----- RECORD EXTRACTS

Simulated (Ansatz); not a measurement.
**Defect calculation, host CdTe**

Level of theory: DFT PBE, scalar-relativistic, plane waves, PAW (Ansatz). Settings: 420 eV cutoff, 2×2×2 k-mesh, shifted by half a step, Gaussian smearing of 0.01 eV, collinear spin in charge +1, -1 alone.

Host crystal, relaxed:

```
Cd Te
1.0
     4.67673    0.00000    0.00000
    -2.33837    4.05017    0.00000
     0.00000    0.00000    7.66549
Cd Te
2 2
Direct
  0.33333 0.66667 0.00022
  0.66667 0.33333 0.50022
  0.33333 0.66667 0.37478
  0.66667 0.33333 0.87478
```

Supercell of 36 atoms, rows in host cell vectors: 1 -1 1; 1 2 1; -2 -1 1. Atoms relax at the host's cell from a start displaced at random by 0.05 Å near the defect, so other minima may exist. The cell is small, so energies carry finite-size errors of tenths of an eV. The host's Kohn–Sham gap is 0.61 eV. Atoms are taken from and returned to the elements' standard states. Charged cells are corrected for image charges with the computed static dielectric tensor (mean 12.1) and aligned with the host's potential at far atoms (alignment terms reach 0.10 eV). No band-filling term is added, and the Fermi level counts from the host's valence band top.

----------

**ACTIVITY**
The answer is to be the complete listing, transcribed exactly.

**WRITTEN RESPONSE**
Simulated (Ansatz); not a measurement.
**Defect calculation, host CdTe**

Level of theory: DFT PBE, scalar-relativistic, plane waves, PAW (Ansatz). Settings: 420 eV cutoff, 2×2×2 k-mesh, shifted by half a step, Gaussian smearing of 0.01 eV, collinear spin in charge +1, -1 alone.

Host crystal, relaxed:

```
Cd Te
1.0
     4.67673    0.00000    0.00000
    -2.33837    4.05017    0.00000
     0.00000    0.00000    7.66549
Cd Te
2 2
Direct
  0.33333 0.66667 0.00022
  0.66667 0.33333 0.50022
  0.33333 0.66667 0.37478
  0.66667 0.33333 0.87478
```

Supercell of 36 atoms, rows in host cell vectors: 1 -1 1; 1 2 1; -2 -1 1. Atoms relax at the host's cell from a start displaced at random by 0.05 Å near the defect, so other minima may exist. The cell is small, so energies carry finite-size errors of tenths of an eV. The host's Kohn–Sham gap is 0.61 eV. Atoms are taken from and returned to the elements' standard states. Charged cells are corrected for image charges with the computed static dielectric tensor (mean 12.1) and aligned with the host's potential at far atoms (alignment terms reach 0.10 eV). No band-filling term is added, and the Fermi level counts from the host's valence band top.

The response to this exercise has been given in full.